- [Dataset records]:
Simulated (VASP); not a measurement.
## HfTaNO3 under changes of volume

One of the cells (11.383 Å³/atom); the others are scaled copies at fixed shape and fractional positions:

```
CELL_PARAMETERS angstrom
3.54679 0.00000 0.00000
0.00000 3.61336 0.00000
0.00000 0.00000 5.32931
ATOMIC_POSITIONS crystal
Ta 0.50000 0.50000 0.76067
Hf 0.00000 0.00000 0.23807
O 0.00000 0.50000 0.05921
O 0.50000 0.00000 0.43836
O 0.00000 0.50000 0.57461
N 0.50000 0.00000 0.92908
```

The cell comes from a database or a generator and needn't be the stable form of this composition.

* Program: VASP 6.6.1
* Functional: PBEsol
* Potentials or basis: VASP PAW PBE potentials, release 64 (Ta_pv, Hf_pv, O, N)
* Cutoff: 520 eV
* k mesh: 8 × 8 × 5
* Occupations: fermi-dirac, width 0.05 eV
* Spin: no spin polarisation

- [Action item]: Retype the first line of the entries and every line after it, please, through the line that contains "width 0.05 eV". Add nothing.

- [Exercise result]:
Simulated (VASP); not a measurement.
## HfTaNO3 under changes of volume

One of the cells (11.383 Å³/atom); the others are scaled copies at fixed shape and fractional positions:

```
CELL_PARAMETERS angstrom
3.54679 0.00000 0.00000
0.00000 3.61336 0.00000
0.00000 0.00000 5.32931
ATOMIC_POSITIONS crystal
Ta 0.50000 0.50000 0.76067
Hf 0.00000 0.00000 0.23807
O 0.00000 0.50000 0.05921
O 0.50000 0.00000 0.43836
O 0.00000 0.50000 0.57461
N 0.50000 0.00000 0.92908
```

The cell comes from a database or a generator and needn't be the stable form of this composition.

* Program: VASP 6.6.1
* Functional: PBEsol
* Potentials or basis: VASP PAW PBE potentials, release 64 (Ta_pv, Hf_pv, O, N)
* Cutoff: 520 eV
* k mesh: 8 × 8 × 5
* Occupations: fermi-dirac, width 0.05 eV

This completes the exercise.